**Work order**
The line containing "Which geometry has the lower energy?" marks the end, so write out exactly every line from the top of the entries below through that one.

--- Data Enclosed Below ---

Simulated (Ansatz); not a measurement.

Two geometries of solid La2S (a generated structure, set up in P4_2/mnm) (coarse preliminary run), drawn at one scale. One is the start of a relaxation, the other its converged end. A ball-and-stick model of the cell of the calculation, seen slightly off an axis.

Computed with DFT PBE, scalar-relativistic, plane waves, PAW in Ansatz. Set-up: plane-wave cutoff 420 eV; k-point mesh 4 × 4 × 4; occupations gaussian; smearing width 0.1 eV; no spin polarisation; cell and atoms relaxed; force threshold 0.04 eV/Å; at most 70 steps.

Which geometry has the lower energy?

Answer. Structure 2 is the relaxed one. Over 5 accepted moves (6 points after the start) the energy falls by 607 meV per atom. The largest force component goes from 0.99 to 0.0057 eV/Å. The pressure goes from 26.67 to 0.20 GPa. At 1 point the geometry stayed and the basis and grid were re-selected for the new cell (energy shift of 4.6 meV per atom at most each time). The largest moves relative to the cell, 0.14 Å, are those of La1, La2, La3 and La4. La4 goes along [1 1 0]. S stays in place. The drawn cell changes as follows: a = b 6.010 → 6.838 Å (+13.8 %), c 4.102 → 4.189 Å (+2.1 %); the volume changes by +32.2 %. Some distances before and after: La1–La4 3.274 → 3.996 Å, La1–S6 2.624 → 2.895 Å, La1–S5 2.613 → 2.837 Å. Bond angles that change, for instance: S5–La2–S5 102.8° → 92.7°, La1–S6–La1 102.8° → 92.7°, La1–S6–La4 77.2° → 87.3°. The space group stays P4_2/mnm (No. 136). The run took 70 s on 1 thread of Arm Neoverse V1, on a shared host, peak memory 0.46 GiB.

--- End of Enclosed Data ---

**Exercise response**
Simulated (Ansatz); not a measurement.

Two geometries of solid La2S (a generated structure, set up in P4_2/mnm) (coarse preliminary run), drawn at one scale. One is the start of a relaxation, the other its converged end. A ball-and-stick model of the cell of the calculation, seen slightly off an axis.

Computed with DFT PBE, scalar-relativistic, plane waves, PAW in Ansatz. Set-up: plane-wave cutoff 420 eV; k-point mesh 4 × 4 × 4; occupations gaussian; smearing width 0.1 eV; no spin polarisation; cell and atoms relaxed; force threshold 0.04 eV/Å; at most 70 steps.

Which geometry has the lower energy?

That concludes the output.